Action item:
The line containing "Calculation on a" marks the end: restate word for word every line from the first line of the entries below through that one.

Supplied records:
=== Begin Enclosure ===

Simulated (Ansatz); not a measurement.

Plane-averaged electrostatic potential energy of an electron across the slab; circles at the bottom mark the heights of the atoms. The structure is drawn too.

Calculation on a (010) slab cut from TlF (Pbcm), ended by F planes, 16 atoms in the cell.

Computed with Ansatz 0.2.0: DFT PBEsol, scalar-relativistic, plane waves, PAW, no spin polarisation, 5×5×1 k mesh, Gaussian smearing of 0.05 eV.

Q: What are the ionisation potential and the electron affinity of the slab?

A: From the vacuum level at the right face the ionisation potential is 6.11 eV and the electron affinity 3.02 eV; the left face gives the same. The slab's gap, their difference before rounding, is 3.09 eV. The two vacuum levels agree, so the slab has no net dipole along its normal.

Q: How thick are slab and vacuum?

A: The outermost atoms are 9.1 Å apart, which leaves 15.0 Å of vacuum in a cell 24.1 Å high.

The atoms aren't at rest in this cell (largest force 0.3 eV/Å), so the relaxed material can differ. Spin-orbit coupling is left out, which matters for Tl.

=== End Enclosure ===

Written answer:
Simulated (Ansatz); not a measurement.

Plane-averaged electrostatic potential energy of an electron across the slab; circles at the bottom mark the heights of the atoms. The structure is drawn too.

Calculation on a (010) slab cut from TlF (Pbcm), ended by F planes, 16 atoms in the cell.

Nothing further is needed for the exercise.